» Work instruction:
Copy exactly the lines of the material below, starting with the first and including the line that holds "Cell (relaxed with".

═══ Data provided
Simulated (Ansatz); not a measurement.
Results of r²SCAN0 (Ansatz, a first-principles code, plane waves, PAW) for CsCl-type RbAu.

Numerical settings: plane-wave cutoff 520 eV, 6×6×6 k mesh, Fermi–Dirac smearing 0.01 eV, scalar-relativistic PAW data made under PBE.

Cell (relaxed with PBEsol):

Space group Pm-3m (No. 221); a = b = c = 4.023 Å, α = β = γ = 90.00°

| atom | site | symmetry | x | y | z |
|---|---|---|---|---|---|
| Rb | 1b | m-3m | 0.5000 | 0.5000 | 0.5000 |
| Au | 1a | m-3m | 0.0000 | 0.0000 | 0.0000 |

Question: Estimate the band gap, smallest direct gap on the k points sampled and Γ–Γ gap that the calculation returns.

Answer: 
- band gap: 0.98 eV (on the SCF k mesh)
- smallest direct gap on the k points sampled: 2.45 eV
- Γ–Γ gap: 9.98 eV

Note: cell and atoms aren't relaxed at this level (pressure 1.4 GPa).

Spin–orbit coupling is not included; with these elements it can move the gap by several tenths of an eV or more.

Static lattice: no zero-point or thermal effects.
══════

» Exercise answer:
Simulated (Ansatz); not a measurement.
Results of r²SCAN0 (Ansatz, a first-principles code, plane waves, PAW) for CsCl-type RbAu.

Numerical settings: plane-wave cutoff 520 eV, 6×6×6 k mesh, Fermi–Dirac smearing 0.01 eV, scalar-relativistic PAW data made under PBE.

Cell (relaxed with PBEsol):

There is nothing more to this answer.